(Record set)

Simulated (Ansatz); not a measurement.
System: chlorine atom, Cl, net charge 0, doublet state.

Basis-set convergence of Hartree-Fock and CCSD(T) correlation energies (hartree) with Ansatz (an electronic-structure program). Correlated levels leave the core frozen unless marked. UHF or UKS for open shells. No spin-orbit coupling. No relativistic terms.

(End Record set)

• [Work task]
Take the material above and transcribe all of it exactly.

• [Your solution]
Simulated (Ansatz); not a measurement.
System: chlorine atom, Cl, net charge 0, doublet state.

Basis-set convergence of Hartree-Fock and CCSD(T) correlation energies (hartree) with Ansatz (an electronic-structure program). Correlated levels leave the core frozen unless marked. UHF or UKS for open shells. No spin-orbit coupling. No relativistic terms.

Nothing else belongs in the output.